EXTRACTED MATERIAL below:
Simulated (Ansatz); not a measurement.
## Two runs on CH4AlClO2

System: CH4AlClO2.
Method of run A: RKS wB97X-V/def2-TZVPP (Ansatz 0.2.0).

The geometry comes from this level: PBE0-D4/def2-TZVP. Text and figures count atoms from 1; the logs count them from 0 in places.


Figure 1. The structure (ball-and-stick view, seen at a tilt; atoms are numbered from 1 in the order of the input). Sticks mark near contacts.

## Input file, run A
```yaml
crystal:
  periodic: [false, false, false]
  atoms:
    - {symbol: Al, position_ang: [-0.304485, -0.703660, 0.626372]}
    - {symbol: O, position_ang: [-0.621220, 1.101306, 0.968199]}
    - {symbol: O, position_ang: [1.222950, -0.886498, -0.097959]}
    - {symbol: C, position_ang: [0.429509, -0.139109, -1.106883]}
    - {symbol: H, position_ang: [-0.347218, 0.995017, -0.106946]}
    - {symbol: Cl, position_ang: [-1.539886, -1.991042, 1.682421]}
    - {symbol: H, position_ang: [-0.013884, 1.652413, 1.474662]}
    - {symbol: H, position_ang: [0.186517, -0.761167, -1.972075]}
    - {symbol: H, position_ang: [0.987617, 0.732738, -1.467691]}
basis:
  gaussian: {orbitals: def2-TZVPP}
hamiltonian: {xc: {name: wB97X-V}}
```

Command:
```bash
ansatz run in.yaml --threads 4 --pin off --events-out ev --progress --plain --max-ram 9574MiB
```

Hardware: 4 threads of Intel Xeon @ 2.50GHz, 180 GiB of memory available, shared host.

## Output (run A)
End of EXTRACTED MATERIAL.

• **ACTION ITEM**
Repeat the listing above exactly, every line of it.

• **EXERCISE RESULT**
Simulated (Ansatz); not a measurement.
## Two runs on CH4AlClO2

System: CH4AlClO2.
Method of run A: RKS wB97X-V/def2-TZVPP (Ansatz 0.2.0).

The geometry comes from this level: PBE0-D4/def2-TZVP. Text and figures count atoms from 1; the logs count them from 0 in places.


Figure 1. The structure (ball-and-stick view, seen at a tilt; atoms are numbered from 1 in the order of the input). Sticks mark near contacts.

## Input file, run A
```yaml
crystal:
  periodic: [false, false, false]
  atoms:
    - {symbol: Al, position_ang: [-0.304485, -0.703660, 0.626372]}
    - {symbol: O, position_ang: [-0.621220, 1.101306, 0.968199]}
    - {symbol: O, position_ang: [1.222950, -0.886498, -0.097959]}
    - {symbol: C, position_ang: [0.429509, -0.139109, -1.106883]}
    - {symbol: H, position_ang: [-0.347218, 0.995017, -0.106946]}
    - {symbol: Cl, position_ang: [-1.539886, -1.991042, 1.682421]}
    - {symbol: H, position_ang: [-0.013884, 1.652413, 1.474662]}
    - {symbol: H, position_ang: [0.186517, -0.761167, -1.972075]}
    - {symbol: H, position_ang: [0.987617, 0.732738, -1.467691]}
basis:
  gaussian: {orbitals: def2-TZVPP}
hamiltonian: {xc: {name: wB97X-V}}
```

Command:
```bash
ansatz run in.yaml --threads 4 --pin off --events-out ev --progress --plain --max-ram 9574MiB
```

Hardware: 4 threads of Intel Xeon @ 2.50GHz, 180 GiB of memory available, shared host.

## Output (run A)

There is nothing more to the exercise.